[Extracted entries Boundary: Start]

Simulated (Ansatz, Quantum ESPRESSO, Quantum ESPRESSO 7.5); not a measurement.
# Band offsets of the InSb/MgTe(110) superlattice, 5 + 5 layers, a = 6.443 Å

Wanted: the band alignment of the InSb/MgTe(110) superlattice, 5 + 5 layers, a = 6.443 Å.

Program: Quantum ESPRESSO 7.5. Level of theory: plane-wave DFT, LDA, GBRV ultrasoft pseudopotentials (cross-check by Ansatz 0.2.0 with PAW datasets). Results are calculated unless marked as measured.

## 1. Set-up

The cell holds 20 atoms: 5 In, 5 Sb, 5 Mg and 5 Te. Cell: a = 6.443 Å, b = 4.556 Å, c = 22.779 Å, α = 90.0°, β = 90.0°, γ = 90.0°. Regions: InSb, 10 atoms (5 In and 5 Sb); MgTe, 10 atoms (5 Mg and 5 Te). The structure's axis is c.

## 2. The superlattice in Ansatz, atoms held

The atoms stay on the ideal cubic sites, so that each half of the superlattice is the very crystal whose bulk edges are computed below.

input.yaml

[Extracted entries Boundary: End]

The stopping point is the line containing "Wanted: the band". Reproduce exactly every line of the material from the first through that one.

Simulated (Ansatz, Quantum ESPRESSO, Quantum ESPRESSO 7.5); not a measurement.
# Band offsets of the InSb/MgTe(110) superlattice, 5 + 5 layers, a = 6.443 Å

Wanted: the band alignment of the InSb/MgTe(110) superlattice, 5 + 5 layers, a = 6.443 Å.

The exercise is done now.